» Required action: Scan the records beneath this line for the line holding "Task: The run" and the line holding "PBE binds more", then transcribe exactly those two and all lines between.

» Information:
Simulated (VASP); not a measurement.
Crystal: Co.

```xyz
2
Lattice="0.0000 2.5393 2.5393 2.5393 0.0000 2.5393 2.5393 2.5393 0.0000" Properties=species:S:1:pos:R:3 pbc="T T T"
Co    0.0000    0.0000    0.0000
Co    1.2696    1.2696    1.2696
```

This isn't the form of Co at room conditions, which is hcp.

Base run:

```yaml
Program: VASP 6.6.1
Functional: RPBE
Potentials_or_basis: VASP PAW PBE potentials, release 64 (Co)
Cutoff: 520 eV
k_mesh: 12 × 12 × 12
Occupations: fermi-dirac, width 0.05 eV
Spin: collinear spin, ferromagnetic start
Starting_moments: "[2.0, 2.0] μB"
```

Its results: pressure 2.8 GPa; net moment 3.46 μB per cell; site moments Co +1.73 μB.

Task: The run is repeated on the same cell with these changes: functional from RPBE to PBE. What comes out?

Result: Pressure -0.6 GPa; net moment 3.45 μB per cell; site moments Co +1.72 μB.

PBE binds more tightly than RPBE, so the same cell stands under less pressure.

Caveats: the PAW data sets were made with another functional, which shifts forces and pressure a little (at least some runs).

» Exercise answer:
Task: The run is repeated on the same cell with these changes: functional from RPBE to PBE. What comes out?

Result: Pressure -0.6 GPa; net moment 3.45 μB per cell; site moments Co +1.72 μB.

PBE binds more tightly than RPBE, so the same cell stands under less pressure.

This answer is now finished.